[DATASET EXTRACT — start]

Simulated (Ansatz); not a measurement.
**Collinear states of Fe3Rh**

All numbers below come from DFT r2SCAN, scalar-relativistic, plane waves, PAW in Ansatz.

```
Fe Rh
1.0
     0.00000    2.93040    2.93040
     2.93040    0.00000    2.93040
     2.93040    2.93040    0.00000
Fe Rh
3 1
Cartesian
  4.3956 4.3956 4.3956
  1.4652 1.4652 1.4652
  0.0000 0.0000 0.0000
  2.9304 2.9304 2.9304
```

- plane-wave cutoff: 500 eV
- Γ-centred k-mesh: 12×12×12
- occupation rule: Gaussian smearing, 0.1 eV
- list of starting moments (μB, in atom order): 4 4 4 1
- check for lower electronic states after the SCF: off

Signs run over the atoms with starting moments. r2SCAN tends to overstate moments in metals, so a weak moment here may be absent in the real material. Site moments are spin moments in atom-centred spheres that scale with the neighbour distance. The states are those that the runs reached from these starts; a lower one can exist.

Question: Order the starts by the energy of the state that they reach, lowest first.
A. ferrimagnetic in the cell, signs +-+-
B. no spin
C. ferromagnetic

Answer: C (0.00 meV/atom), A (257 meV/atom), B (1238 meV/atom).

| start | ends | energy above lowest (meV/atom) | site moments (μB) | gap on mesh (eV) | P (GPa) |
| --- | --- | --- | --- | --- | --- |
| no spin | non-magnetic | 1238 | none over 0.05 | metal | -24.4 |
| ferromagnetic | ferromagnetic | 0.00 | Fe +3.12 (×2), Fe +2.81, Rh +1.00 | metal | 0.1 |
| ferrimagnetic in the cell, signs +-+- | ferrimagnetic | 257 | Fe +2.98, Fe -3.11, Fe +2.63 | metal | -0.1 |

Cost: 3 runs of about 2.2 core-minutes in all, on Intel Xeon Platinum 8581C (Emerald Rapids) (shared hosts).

[DATASET EXTRACT — finish]

WORK ORDER: Set down precisely the lines above between the line holding "states of Fe3Rh**" and the line holding "metal | -0.1 |", inclusive, and nothing beyond them.

TASK RESULT:
**Collinear states of Fe3Rh**

All numbers below come from DFT r2SCAN, scalar-relativistic, plane waves, PAW in Ansatz.

```
Fe Rh
1.0
     0.00000    2.93040    2.93040
     2.93040    0.00000    2.93040
     2.93040    2.93040    0.00000
Fe Rh
3 1
Cartesian
  4.3956 4.3956 4.3956
  1.4652 1.4652 1.4652
  0.0000 0.0000 0.0000
  2.9304 2.9304 2.9304
```

- plane-wave cutoff: 500 eV
- Γ-centred k-mesh: 12×12×12
- occupation rule: Gaussian smearing, 0.1 eV
- list of starting moments (μB, in atom order): 4 4 4 1
- check for lower electronic states after the SCF: off

Signs run over the atoms with starting moments. r2SCAN tends to overstate moments in metals, so a weak moment here may be absent in the real material. Site moments are spin moments in atom-centred spheres that scale with the neighbour distance. The states are those that the runs reached from these starts; a lower one can exist.

Question: Order the starts by the energy of the state that they reach, lowest first.
A. ferrimagnetic in the cell, signs +-+-
B. no spin
C. ferromagnetic

Answer: C (0.00 meV/atom), A (257 meV/atom), B (1238 meV/atom).

| start | ends | energy above lowest (meV/atom) | site moments (μB) | gap on mesh (eV) | P (GPa) |
| --- | --- | --- | --- | --- | --- |
| no spin | non-magnetic | 1238 | none over 0.05 | metal | -24.4 |
| ferromagnetic | ferromagnetic | 0.00 | Fe +3.12 (×2), Fe +2.81, Rh +1.00 | metal | 0.1 |
| ferrimagnetic in the cell, signs +-+- | ferrimagnetic | 257 | Fe +2.98, Fe -3.11, Fe +2.63 | metal | -0.1 |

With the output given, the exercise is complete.